Work instruction: Reproduce the data exactly. Omit no record.

(Beginning of Stored data)
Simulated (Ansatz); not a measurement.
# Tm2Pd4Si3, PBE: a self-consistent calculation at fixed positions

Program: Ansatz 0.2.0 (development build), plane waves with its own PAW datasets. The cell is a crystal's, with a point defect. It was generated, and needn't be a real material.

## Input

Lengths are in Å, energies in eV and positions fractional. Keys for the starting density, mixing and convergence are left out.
(End of Stored data)

Exercise output:
Simulated (Ansatz); not a measurement.
# Tm2Pd4Si3, PBE: a self-consistent calculation at fixed positions

Program: Ansatz 0.2.0 (development build), plane waves with its own PAW datasets. The cell is a crystal's, with a point defect. It was generated, and needn't be a real material.

## Input

Lengths are in Å, energies in eV and positions fractional. Keys for the starting density, mixing and convergence are left out.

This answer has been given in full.